## [Work task]
A line below contains "Other magnetic orders", and a later one contains "Spin–orbit coupling is". Repeat both, with every line between them, exactly.

## [Data]
- Opening Delimiter -

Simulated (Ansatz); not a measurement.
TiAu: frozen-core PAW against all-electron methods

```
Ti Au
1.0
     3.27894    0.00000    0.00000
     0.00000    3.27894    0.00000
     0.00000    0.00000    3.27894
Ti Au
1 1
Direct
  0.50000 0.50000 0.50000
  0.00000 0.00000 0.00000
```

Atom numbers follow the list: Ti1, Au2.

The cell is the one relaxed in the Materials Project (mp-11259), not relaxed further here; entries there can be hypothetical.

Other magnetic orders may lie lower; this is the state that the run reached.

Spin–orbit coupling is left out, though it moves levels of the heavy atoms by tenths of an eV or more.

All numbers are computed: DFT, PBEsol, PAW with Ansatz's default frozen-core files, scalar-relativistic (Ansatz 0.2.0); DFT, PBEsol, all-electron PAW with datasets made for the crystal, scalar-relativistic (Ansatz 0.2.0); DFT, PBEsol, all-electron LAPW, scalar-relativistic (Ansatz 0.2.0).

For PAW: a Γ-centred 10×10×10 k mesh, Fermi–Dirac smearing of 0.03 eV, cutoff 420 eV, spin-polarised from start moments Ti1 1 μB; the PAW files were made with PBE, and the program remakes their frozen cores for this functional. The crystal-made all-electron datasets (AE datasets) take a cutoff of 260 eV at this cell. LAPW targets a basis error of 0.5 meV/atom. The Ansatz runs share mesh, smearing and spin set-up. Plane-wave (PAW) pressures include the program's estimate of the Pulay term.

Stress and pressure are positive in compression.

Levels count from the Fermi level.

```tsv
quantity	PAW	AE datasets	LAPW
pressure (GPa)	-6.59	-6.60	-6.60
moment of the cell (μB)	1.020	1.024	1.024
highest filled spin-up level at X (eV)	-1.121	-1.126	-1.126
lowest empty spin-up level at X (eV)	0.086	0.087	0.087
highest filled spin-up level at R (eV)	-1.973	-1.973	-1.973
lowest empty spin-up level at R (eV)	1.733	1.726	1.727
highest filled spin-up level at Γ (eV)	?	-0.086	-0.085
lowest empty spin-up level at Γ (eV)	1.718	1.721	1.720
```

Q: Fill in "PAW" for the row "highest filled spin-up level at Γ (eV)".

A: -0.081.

- Closing Delimiter -

## [Task answer]
Other magnetic orders may lie lower; this is the state that the run reached.

Spin–orbit coupling is left out, though it moves levels of the heavy atoms by tenths of an eV or more.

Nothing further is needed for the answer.